**Extracted entries:**
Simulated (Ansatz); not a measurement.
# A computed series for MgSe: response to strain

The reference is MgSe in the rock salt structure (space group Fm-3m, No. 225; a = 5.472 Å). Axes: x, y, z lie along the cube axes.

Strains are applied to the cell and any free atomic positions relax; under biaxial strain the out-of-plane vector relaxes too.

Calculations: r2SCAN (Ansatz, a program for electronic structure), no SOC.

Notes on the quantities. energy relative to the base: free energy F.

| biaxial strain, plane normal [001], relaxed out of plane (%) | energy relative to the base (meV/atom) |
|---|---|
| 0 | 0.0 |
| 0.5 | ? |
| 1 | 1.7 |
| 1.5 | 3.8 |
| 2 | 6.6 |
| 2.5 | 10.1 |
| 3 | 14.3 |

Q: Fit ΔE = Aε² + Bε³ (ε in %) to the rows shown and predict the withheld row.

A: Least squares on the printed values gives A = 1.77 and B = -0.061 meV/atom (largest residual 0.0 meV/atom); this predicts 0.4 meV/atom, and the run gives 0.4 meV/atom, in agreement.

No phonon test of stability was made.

**Activity:** Write out the records shown above, exactly as they appear.

**Worked solution:**
Simulated (Ansatz); not a measurement.
# A computed series for MgSe: response to strain

The reference is MgSe in the rock salt structure (space group Fm-3m, No. 225; a = 5.472 Å). Axes: x, y, z lie along the cube axes.

Strains are applied to the cell and any free atomic positions relax; under biaxial strain the out-of-plane vector relaxes too.

Calculations: r2SCAN (Ansatz, a program for electronic structure), no SOC.

Notes on the quantities. energy relative to the base: free energy F.

| biaxial strain, plane normal [001], relaxed out of plane (%) | energy relative to the base (meV/atom) |
|---|---|
| 0 | 0.0 |
| 0.5 | ? |
| 1 | 1.7 |
| 1.5 | 3.8 |
| 2 | 6.6 |
| 2.5 | 10.1 |
| 3 | 14.3 |

Q: Fit ΔE = Aε² + Bε³ (ε in %) to the rows shown and predict the withheld row.

A: Least squares on the printed values gives A = 1.77 and B = -0.061 meV/atom (largest residual 0.0 meV/atom); this predicts 0.4 meV/atom, and the run gives 0.4 meV/atom, in agreement.

No phonon test of stability was made.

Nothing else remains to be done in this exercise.